▸ **Assigned task**:
Restate each record exactly as it was written.

▸ **Records shown**:
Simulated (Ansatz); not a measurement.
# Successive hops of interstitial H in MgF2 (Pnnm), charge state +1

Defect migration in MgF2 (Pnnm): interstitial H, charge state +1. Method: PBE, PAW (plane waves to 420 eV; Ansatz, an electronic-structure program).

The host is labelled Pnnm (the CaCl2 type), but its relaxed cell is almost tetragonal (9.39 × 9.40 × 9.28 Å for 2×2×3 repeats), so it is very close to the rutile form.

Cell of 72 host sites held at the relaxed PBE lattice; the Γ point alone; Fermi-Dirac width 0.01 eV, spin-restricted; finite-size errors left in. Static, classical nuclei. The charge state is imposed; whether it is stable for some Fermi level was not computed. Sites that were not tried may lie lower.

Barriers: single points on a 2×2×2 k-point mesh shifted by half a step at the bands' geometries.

▸ **Your solution**:
Simulated (Ansatz); not a measurement.
# Successive hops of interstitial H in MgF2 (Pnnm), charge state +1

Defect migration in MgF2 (Pnnm): interstitial H, charge state +1. Method: PBE, PAW (plane waves to 420 eV; Ansatz, an electronic-structure program).

The host is labelled Pnnm (the CaCl2 type), but its relaxed cell is almost tetragonal (9.39 × 9.40 × 9.28 Å for 2×2×3 repeats), so it is very close to the rutile form.

Cell of 72 host sites held at the relaxed PBE lattice; the Γ point alone; Fermi-Dirac width 0.01 eV, spin-restricted; finite-size errors left in. Static, classical nuclei. The charge state is imposed; whether it is stable for some Fermi level was not computed. Sites that were not tried may lie lower.

Barriers: single points on a 2×2×2 k-point mesh shifted by half a step at the bands' geometries.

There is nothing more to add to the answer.